Task item: Your answer must be the records below, printed exactly.

Given entries:
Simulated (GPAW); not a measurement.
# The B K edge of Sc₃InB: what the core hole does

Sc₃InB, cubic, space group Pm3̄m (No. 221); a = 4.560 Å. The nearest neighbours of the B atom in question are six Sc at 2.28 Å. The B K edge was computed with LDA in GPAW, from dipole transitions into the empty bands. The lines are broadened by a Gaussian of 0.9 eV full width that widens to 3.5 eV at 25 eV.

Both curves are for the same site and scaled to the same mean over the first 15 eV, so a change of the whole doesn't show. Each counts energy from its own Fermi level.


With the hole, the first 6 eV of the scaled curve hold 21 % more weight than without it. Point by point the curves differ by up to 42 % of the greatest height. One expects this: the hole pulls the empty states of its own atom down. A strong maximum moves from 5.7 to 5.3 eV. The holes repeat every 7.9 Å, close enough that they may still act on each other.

Response area:
Simulated (GPAW); not a measurement.
# The B K edge of Sc₃InB: what the core hole does

Sc₃InB, cubic, space group Pm3̄m (No. 221); a = 4.560 Å. The nearest neighbours of the B atom in question are six Sc at 2.28 Å. The B K edge was computed with LDA in GPAW, from dipole transitions into the empty bands. The lines are broadened by a Gaussian of 0.9 eV full width that widens to 3.5 eV at 25 eV.

Both curves are for the same site and scaled to the same mean over the first 15 eV, so a change of the whole doesn't show. Each counts energy from its own Fermi level.


With the hole, the first 6 eV of the scaled curve hold 21 % more weight than without it. Point by point the curves differ by up to 42 % of the greatest height. One expects this: the hole pulls the empty states of its own atom down. A strong maximum moves from 5.7 to 5.3 eV. The holes repeat every 7.9 Å, close enough that they may still act on each other.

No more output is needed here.